GIVEN RECORDS:
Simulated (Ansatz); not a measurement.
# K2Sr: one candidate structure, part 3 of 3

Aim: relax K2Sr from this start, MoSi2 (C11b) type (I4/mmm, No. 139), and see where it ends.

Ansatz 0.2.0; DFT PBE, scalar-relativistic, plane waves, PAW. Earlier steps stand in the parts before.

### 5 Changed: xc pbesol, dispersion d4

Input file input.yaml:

REQUIREMENT: Taking the entries above, please repeat each one exactly.

WRITTEN REPLY:
Simulated (Ansatz); not a measurement.
# K2Sr: one candidate structure, part 3 of 3

Aim: relax K2Sr from this start, MoSi2 (C11b) type (I4/mmm, No. 139), and see where it ends.

Ansatz 0.2.0; DFT PBE, scalar-relativistic, plane waves, PAW. Earlier steps stand in the parts before.

### 5 Changed: xc pbesol, dispersion d4

Input file input.yaml:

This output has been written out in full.